▶ [Recorded information]:
•••••
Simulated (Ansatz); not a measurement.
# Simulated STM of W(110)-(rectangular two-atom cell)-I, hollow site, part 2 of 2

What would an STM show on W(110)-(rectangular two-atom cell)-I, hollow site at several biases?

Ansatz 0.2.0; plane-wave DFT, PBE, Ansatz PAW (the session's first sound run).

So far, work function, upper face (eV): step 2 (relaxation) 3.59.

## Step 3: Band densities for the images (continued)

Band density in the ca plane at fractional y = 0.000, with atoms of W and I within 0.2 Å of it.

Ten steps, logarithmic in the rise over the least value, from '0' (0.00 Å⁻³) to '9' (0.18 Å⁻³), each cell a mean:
•••••

▶ [Work task]: Return only the lines between the one holding "# Simulated STM" and the one holding "Band density in", inclusive, exactly as they appear above.

▶ [Response]:
# Simulated STM of W(110)-(rectangular two-atom cell)-I, hollow site, part 2 of 2

What would an STM show on W(110)-(rectangular two-atom cell)-I, hollow site at several biases?

Ansatz 0.2.0; plane-wave DFT, PBE, Ansatz PAW (the session's first sound run).

So far, work function, upper face (eV): step 2 (relaxation) 3.59.

## Step 3: Band densities for the images (continued)

Band density in the ca plane at fractional y = 0.000, with atoms of W and I within 0.2 Å of it.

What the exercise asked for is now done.